ASSIGNMENT =>
Beginning with the first line of the data below, extract each line up to and including the one containing "Caveat: the PAW". Copy them exactly and add nothing.

-=-=-

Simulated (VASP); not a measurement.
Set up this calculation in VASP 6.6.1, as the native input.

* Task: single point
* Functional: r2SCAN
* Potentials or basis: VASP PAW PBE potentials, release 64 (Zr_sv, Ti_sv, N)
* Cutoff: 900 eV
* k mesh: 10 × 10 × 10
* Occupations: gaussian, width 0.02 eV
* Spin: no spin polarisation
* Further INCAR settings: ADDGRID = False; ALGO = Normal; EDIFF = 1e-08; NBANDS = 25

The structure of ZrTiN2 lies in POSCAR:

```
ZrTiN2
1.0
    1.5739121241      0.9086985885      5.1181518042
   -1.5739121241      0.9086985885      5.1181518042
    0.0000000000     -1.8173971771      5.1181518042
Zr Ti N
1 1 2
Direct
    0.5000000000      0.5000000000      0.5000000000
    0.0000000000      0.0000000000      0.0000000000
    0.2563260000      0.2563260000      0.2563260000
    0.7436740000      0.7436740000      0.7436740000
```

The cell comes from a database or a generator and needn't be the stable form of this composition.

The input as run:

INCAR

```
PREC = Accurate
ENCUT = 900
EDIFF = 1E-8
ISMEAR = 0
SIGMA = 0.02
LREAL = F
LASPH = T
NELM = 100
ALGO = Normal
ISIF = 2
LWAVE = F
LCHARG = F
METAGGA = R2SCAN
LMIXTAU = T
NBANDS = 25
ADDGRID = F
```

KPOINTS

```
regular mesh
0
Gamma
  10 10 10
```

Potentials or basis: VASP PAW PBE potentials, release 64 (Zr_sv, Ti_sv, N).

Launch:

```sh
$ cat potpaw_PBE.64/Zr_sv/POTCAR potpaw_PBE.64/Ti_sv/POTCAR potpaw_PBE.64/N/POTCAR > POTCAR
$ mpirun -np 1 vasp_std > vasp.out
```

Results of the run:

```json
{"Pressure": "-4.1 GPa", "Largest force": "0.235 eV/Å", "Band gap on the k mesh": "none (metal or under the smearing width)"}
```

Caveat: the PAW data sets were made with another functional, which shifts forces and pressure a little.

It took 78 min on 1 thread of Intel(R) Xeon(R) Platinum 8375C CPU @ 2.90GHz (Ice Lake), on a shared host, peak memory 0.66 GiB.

-=-=-

WORKED SOLUTION =>
Simulated (VASP); not a measurement.
Set up this calculation in VASP 6.6.1, as the native input.

* Task: single point
* Functional: r2SCAN
* Potentials or basis: VASP PAW PBE potentials, release 64 (Zr_sv, Ti_sv, N)
* Cutoff: 900 eV
* k mesh: 10 × 10 × 10
* Occupations: gaussian, width 0.02 eV
* Spin: no spin polarisation
* Further INCAR settings: ADDGRID = False; ALGO = Normal; EDIFF = 1e-08; NBANDS = 25

The structure of ZrTiN2 lies in POSCAR:

```
ZrTiN2
1.0
    1.5739121241      0.9086985885      5.1181518042
   -1.5739121241      0.9086985885      5.1181518042
    0.0000000000     -1.8173971771      5.1181518042
Zr Ti N
1 1 2
Direct
    0.5000000000      0.5000000000      0.5000000000
    0.0000000000      0.0000000000      0.0000000000
    0.2563260000      0.2563260000      0.2563260000
    0.7436740000      0.7436740000      0.7436740000
```

The cell comes from a database or a generator and needn't be the stable form of this composition.

The input as run:

INCAR

```
PREC = Accurate
ENCUT = 900
EDIFF = 1E-8
ISMEAR = 0
SIGMA = 0.02
LREAL = F
LASPH = T
NELM = 100
ALGO = Normal
ISIF = 2
LWAVE = F
LCHARG = F
METAGGA = R2SCAN
LMIXTAU = T
NBANDS = 25
ADDGRID = F
```

KPOINTS

```
regular mesh
0
Gamma
  10 10 10
```

Potentials or basis: VASP PAW PBE potentials, release 64 (Zr_sv, Ti_sv, N).

Launch:

```sh
$ cat potpaw_PBE.64/Zr_sv/POTCAR potpaw_PBE.64/Ti_sv/POTCAR potpaw_PBE.64/N/POTCAR > POTCAR
$ mpirun -np 1 vasp_std > vasp.out
```

Results of the run:

```json
{"Pressure": "-4.1 GPa", "Largest force": "0.235 eV/Å", "Band gap on the k mesh": "none (metal or under the smearing width)"}
```

Caveat: the PAW data sets were made with another functional, which shifts forces and pressure a little.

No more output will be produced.